# # # #
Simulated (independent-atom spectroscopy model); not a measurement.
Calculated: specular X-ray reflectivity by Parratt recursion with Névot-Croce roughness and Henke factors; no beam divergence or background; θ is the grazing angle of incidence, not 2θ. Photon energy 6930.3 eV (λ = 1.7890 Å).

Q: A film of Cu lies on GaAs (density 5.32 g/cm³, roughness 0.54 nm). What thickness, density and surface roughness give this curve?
# # # #

> [Work item]:
Reproduce each line above exactly.

> [Written solution]:
Simulated (independent-atom spectroscopy model); not a measurement.
Calculated: specular X-ray reflectivity by Parratt recursion with Névot-Croce roughness and Henke factors; no beam divergence or background; θ is the grazing angle of incidence, not 2θ. Photon energy 6930.3 eV (λ = 1.7890 Å).

Q: A film of Cu lies on GaAs (density 5.32 g/cm³, roughness 0.54 nm). What thickness, density and surface roughness give this curve?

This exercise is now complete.